### Dataset records
┌──
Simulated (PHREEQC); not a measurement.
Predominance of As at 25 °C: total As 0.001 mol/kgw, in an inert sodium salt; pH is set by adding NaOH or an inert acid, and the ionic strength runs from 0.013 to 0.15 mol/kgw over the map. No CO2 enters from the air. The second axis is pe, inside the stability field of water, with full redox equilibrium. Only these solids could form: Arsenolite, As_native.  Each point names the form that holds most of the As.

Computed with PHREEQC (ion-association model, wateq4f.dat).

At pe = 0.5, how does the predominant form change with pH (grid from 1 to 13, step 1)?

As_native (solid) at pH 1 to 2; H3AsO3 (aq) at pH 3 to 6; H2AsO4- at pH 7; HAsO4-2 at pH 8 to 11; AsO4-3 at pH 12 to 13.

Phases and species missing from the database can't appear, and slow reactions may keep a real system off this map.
└──

### Work request
In the entries above, the lines between the one holding "At pe = 0.5, how" and the one holding "As_native (solid) at", inclusive, are to be printed exactly as written, and those alone.

### Answer space
At pe = 0.5, how does the predominant form change with pH (grid from 1 to 13, step 1)?

As_native (solid) at pH 1 to 2; H3AsO3 (aq) at pH 3 to 6; H2AsO4- at pH 7; HAsO4-2 at pH 8 to 11; AsO4-3 at pH 12 to 13.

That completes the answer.